Information provided:
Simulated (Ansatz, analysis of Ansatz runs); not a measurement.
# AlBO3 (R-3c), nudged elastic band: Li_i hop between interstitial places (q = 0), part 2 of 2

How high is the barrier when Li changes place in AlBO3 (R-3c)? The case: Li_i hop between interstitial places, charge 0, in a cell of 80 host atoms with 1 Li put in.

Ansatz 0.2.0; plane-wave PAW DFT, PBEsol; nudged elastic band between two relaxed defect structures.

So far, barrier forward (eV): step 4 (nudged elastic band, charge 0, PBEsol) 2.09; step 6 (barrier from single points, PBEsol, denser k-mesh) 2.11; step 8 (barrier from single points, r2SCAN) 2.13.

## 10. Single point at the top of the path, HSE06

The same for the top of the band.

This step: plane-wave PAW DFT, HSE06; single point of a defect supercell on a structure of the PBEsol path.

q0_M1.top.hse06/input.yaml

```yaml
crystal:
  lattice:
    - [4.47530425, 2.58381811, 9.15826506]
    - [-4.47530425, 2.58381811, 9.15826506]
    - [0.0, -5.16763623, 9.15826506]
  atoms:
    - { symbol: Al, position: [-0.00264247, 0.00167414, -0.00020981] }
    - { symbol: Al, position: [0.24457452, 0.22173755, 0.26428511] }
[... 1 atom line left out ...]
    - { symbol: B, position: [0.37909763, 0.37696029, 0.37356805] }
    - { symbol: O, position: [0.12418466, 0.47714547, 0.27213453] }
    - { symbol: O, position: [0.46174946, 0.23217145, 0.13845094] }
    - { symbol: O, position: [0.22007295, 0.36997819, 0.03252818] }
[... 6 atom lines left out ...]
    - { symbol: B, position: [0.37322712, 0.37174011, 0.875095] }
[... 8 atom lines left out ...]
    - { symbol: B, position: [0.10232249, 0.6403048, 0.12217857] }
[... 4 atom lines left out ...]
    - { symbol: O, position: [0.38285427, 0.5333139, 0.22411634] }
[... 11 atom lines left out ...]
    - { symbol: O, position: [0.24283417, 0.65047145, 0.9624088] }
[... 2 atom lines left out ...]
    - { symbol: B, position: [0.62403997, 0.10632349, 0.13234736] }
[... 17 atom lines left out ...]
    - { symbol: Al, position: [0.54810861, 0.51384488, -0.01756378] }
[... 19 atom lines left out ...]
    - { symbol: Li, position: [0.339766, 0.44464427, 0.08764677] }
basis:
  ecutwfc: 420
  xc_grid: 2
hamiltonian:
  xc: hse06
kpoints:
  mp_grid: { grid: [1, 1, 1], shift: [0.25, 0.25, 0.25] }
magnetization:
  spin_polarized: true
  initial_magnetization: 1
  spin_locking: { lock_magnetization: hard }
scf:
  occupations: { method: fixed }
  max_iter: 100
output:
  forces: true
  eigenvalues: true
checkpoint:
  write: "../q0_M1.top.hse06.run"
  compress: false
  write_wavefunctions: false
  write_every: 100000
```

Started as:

Exercise: Return each line exactly, beginning at the start of the material above and ending at the line that includes "# AlBO3 (R-3c), nudged", with both of those kept.

Written response:
Simulated (Ansatz, analysis of Ansatz runs); not a measurement.
# AlBO3 (R-3c), nudged elastic band: Li_i hop between interstitial places (q = 0), part 2 of 2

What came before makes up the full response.